§ **ACTIVITY**
Nothing should differ. Repeat every record as written.

────────────────────────────────────────

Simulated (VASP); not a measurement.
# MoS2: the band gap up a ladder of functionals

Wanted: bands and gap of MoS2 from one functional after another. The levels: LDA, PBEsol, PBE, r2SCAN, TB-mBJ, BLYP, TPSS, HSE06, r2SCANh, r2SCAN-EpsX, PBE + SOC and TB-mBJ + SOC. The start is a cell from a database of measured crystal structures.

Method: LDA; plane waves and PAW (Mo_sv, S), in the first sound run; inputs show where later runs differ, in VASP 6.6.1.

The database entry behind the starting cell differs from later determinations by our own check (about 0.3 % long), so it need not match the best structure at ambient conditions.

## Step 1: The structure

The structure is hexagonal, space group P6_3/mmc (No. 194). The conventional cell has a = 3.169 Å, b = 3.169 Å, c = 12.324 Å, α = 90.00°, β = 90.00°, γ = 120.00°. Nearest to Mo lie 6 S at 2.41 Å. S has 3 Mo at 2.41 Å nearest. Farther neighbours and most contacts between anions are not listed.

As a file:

────────────────────────────────────────

§ **ANSWER SPACE**
Simulated (VASP); not a measurement.
# MoS2: the band gap up a ladder of functionals

Wanted: bands and gap of MoS2 from one functional after another. The levels: LDA, PBEsol, PBE, r2SCAN, TB-mBJ, BLYP, TPSS, HSE06, r2SCANh, r2SCAN-EpsX, PBE + SOC and TB-mBJ + SOC. The start is a cell from a database of measured crystal structures.

Method: LDA; plane waves and PAW (Mo_sv, S), in the first sound run; inputs show where later runs differ, in VASP 6.6.1.

The database entry behind the starting cell differs from later determinations by our own check (about 0.3 % long), so it need not match the best structure at ambient conditions.

## Step 1: The structure

The structure is hexagonal, space group P6_3/mmc (No. 194). The conventional cell has a = 3.169 Å, b = 3.169 Å, c = 12.324 Å, α = 90.00°, β = 90.00°, γ = 120.00°. Nearest to Mo lie 6 S at 2.41 Å. S has 3 Mo at 2.41 Å nearest. Farther neighbours and most contacts between anions are not listed.

As a file:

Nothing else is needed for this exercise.